Dataset entries »
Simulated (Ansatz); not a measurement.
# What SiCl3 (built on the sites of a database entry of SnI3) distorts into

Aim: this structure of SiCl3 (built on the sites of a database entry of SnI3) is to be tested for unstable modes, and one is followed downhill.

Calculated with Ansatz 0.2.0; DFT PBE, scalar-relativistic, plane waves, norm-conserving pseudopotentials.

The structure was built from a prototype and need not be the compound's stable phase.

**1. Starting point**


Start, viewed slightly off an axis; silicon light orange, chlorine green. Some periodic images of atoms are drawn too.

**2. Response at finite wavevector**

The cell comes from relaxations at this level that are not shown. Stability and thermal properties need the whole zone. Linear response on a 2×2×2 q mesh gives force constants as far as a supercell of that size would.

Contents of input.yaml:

Task item » Nothing in the records may be left out; reproduce them exactly.

Exercise output »
Simulated (Ansatz); not a measurement.
# What SiCl3 (built on the sites of a database entry of SnI3) distorts into

Aim: this structure of SiCl3 (built on the sites of a database entry of SnI3) is to be tested for unstable modes, and one is followed downhill.

Calculated with Ansatz 0.2.0; DFT PBE, scalar-relativistic, plane waves, norm-conserving pseudopotentials.

The structure was built from a prototype and need not be the compound's stable phase.

**1. Starting point**


Start, viewed slightly off an axis; silicon light orange, chlorine green. Some periodic images of atoms are drawn too.

**2. Response at finite wavevector**

The cell comes from relaxations at this level that are not shown. Stability and thermal properties need the whole zone. Linear response on a 2×2×2 q mesh gives force constants as far as a supercell of that size would.

Contents of input.yaml:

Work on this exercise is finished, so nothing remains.